Look through the listing below and write out exactly the lines from the line with "Report form: the" to the line with "## (1) The starting structure", both included, and no others.

------ RECORD EXCERPTS

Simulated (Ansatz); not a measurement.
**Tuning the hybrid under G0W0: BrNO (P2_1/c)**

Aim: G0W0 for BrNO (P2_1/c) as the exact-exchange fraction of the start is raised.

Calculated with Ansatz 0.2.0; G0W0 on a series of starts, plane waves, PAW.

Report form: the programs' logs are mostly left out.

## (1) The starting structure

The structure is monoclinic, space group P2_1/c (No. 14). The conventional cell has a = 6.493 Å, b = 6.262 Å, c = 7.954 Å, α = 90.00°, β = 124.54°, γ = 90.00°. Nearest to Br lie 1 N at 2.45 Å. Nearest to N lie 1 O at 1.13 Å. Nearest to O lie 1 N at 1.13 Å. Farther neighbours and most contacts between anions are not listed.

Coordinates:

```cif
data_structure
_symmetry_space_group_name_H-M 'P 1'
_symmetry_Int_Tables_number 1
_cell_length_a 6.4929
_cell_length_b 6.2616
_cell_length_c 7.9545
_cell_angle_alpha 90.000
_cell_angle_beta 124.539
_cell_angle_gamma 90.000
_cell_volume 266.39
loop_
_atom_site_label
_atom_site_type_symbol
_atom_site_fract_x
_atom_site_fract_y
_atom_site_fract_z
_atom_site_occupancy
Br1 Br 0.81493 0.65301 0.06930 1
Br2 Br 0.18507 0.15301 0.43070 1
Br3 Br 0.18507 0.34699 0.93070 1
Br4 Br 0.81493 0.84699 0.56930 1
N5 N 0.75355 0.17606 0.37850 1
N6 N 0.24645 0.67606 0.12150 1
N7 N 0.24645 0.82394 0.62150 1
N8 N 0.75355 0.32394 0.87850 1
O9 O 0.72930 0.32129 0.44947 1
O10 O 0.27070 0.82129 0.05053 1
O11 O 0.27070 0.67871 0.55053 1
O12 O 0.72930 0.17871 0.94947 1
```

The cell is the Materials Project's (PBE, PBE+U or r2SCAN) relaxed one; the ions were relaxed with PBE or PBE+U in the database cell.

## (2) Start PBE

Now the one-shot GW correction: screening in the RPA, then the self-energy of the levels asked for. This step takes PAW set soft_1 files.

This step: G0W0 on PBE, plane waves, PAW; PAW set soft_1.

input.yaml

------------

--- PROBLEM SOLUTION ---
Report form: the programs' logs are mostly left out.

## (1) The starting structure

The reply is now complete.